* **BRIEF**
The entire listing below must be written out word for word.

* **DATA**
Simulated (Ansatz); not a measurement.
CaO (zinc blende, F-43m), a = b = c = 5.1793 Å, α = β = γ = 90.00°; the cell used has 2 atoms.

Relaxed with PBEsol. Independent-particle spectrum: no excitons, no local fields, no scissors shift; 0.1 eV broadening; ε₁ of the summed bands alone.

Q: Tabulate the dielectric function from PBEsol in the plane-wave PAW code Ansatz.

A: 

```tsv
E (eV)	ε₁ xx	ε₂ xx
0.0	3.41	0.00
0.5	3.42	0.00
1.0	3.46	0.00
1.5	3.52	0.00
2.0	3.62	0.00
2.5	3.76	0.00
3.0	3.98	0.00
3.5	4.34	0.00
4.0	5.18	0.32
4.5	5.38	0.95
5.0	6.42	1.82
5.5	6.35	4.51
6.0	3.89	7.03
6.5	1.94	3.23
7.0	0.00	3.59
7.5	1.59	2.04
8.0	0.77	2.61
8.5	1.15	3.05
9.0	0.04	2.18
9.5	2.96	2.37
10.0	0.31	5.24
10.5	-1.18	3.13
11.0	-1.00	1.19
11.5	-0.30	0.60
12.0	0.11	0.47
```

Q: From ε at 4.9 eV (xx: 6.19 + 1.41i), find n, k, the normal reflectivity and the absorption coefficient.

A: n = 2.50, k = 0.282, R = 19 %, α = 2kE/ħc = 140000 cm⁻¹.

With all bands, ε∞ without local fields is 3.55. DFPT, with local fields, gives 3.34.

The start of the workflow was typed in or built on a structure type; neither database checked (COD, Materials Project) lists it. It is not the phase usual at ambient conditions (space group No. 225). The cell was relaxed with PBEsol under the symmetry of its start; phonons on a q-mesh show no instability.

* **YOUR RESPONSE**
Simulated (Ansatz); not a measurement.
CaO (zinc blende, F-43m), a = b = c = 5.1793 Å, α = β = γ = 90.00°; the cell used has 2 atoms.

Relaxed with PBEsol. Independent-particle spectrum: no excitons, no local fields, no scissors shift; 0.1 eV broadening; ε₁ of the summed bands alone.

Q: Tabulate the dielectric function from PBEsol in the plane-wave PAW code Ansatz.

A: 

```tsv
E (eV)	ε₁ xx	ε₂ xx
0.0	3.41	0.00
0.5	3.42	0.00
1.0	3.46	0.00
1.5	3.52	0.00
2.0	3.62	0.00
2.5	3.76	0.00
3.0	3.98	0.00
3.5	4.34	0.00
4.0	5.18	0.32
4.5	5.38	0.95
5.0	6.42	1.82
5.5	6.35	4.51
6.0	3.89	7.03
6.5	1.94	3.23
7.0	0.00	3.59
7.5	1.59	2.04
8.0	0.77	2.61
8.5	1.15	3.05
9.0	0.04	2.18
9.5	2.96	2.37
10.0	0.31	5.24
10.5	-1.18	3.13
11.0	-1.00	1.19
11.5	-0.30	0.60
12.0	0.11	0.47
```

Q: From ε at 4.9 eV (xx: 6.19 + 1.41i), find n, k, the normal reflectivity and the absorption coefficient.

A: n = 2.50, k = 0.282, R = 19 %, α = 2kE/ħc = 140000 cm⁻¹.

With all bands, ε∞ without local fields is 3.55. DFPT, with local fields, gives 3.34.

The start of the workflow was typed in or built on a structure type; neither database checked (COD, Materials Project) lists it. It is not the phase usual at ambient conditions (space group No. 225). The cell was relaxed with PBEsol under the symmetry of its start; phonons on a q-mesh show no instability.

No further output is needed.